BEGIN Record extracts

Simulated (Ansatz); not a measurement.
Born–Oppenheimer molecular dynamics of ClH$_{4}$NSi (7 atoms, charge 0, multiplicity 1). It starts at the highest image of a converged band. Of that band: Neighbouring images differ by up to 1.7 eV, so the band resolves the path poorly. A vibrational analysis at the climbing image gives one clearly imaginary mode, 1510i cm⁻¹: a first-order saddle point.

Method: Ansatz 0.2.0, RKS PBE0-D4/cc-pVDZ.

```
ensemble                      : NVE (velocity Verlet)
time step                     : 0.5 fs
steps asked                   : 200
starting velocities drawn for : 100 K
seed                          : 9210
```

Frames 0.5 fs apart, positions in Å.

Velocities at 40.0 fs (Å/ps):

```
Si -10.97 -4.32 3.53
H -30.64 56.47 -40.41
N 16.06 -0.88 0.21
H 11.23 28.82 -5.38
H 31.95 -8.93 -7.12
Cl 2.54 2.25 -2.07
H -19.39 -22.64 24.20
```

END Record extracts

▶ [Task item]:
From the data above, output exactly the lines between the one containing "Born–Oppenheimer molecular dynamics" and the one containing "Frames 0.5 fs apart, positions in Å.", counting both of them.

▶ [Written reply]:
Born–Oppenheimer molecular dynamics of ClH$_{4}$NSi (7 atoms, charge 0, multiplicity 1). It starts at the highest image of a converged band. Of that band: Neighbouring images differ by up to 1.7 eV, so the band resolves the path poorly. A vibrational analysis at the climbing image gives one clearly imaginary mode, 1510i cm⁻¹: a first-order saddle point.

Method: Ansatz 0.2.0, RKS PBE0-D4/cc-pVDZ.

```
ensemble                      : NVE (velocity Verlet)
time step                     : 0.5 fs
steps asked                   : 200
starting velocities drawn for : 100 K
seed                          : 9210
```

Frames 0.5 fs apart, positions in Å.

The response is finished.